● **Requirement**
In the entries that follow, copy exactly each line from the first through the line with "### What does the change do to HOMO and LUMO?".

● **Records supplied**
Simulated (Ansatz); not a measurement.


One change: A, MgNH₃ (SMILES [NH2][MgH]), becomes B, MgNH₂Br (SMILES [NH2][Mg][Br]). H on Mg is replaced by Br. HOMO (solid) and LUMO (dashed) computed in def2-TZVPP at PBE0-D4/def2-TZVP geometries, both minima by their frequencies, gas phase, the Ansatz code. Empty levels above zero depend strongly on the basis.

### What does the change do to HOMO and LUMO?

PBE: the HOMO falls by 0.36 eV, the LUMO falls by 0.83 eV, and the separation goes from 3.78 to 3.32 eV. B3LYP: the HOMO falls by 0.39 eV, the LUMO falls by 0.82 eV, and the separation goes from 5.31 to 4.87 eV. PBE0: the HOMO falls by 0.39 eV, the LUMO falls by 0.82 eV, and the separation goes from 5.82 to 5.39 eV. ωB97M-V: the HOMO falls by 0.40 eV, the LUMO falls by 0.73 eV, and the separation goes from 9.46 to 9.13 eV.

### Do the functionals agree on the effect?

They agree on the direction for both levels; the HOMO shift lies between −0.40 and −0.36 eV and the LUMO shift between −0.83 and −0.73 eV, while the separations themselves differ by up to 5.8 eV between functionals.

● **Worked solution**
Simulated (Ansatz); not a measurement.


One change: A, MgNH₃ (SMILES [NH2][MgH]), becomes B, MgNH₂Br (SMILES [NH2][Mg][Br]). H on Mg is replaced by Br. HOMO (solid) and LUMO (dashed) computed in def2-TZVPP at PBE0-D4/def2-TZVP geometries, both minima by their frequencies, gas phase, the Ansatz code. Empty levels above zero depend strongly on the basis.

### What does the change do to HOMO and LUMO?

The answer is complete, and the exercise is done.